* [Work item] Can you return the records below exactly as they stand, but only from the first line through the one with "Program: Ansatz 0.2.0"?

──────────────────────────────
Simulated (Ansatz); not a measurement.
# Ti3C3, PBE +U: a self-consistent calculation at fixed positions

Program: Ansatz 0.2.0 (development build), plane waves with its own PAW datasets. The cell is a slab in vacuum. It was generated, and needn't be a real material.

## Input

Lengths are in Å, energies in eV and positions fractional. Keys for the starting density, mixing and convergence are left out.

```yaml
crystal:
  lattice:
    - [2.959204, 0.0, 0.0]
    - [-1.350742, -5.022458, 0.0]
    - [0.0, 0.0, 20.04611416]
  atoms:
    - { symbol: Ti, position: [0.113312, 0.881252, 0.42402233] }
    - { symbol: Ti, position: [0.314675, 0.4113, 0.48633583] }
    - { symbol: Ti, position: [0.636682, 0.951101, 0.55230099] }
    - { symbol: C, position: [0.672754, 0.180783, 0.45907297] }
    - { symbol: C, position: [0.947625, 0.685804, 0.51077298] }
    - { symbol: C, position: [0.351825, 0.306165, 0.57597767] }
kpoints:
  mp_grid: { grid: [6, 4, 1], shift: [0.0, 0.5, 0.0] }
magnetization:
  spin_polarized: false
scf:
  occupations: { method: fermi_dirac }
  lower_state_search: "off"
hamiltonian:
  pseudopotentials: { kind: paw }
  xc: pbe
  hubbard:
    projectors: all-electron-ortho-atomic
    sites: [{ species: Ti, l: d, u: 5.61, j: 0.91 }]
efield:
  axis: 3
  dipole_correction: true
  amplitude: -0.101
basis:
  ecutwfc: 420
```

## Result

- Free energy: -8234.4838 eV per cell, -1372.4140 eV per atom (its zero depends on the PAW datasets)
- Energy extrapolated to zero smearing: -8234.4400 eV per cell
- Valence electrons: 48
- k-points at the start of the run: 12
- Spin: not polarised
──────────────────────────────

* [Written reply]
Simulated (Ansatz); not a measurement.
# Ti3C3, PBE +U: a self-consistent calculation at fixed positions

Program: Ansatz 0.2.0 (development build), plane waves with its own PAW datasets. The cell is a slab in vacuum. It was generated, and needn't be a real material.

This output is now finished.